*WORK REQUEST:* Output the data word for word. Begin at its first line and end at the line with "- 970, liquid: 0.958".

—————
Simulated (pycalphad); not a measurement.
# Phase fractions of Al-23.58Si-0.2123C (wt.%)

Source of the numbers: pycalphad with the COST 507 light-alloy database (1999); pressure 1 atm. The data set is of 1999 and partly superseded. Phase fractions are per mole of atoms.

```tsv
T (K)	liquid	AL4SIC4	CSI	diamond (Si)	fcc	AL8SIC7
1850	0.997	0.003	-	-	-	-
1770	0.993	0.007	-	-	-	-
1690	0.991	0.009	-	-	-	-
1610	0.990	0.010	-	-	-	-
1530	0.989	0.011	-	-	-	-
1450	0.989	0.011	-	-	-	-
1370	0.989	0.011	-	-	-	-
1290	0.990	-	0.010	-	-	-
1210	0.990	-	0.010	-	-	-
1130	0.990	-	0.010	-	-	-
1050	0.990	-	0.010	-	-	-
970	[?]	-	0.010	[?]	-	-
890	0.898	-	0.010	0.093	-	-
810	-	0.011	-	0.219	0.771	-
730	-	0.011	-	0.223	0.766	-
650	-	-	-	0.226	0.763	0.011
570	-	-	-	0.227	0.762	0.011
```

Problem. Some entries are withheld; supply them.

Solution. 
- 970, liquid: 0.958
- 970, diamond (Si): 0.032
—————

*TASK ANSWER:*
Simulated (pycalphad); not a measurement.
# Phase fractions of Al-23.58Si-0.2123C (wt.%)

Source of the numbers: pycalphad with the COST 507 light-alloy database (1999); pressure 1 atm. The data set is of 1999 and partly superseded. Phase fractions are per mole of atoms.

```tsv
T (K)	liquid	AL4SIC4	CSI	diamond (Si)	fcc	AL8SIC7
1850	0.997	0.003	-	-	-	-
1770	0.993	0.007	-	-	-	-
1690	0.991	0.009	-	-	-	-
1610	0.990	0.010	-	-	-	-
1530	0.989	0.011	-	-	-	-
1450	0.989	0.011	-	-	-	-
1370	0.989	0.011	-	-	-	-
1290	0.990	-	0.010	-	-	-
1210	0.990	-	0.010	-	-	-
1130	0.990	-	0.010	-	-	-
1050	0.990	-	0.010	-	-	-
970	[?]	-	0.010	[?]	-	-
890	0.898	-	0.010	0.093	-	-
810	-	0.011	-	0.219	0.771	-
730	-	0.011	-	0.223	0.766	-
650	-	-	-	0.226	0.763	0.011
570	-	-	-	0.227	0.762	0.011
```

Problem. Some entries are withheld; supply them.

Solution. 
- 970, liquid: 0.958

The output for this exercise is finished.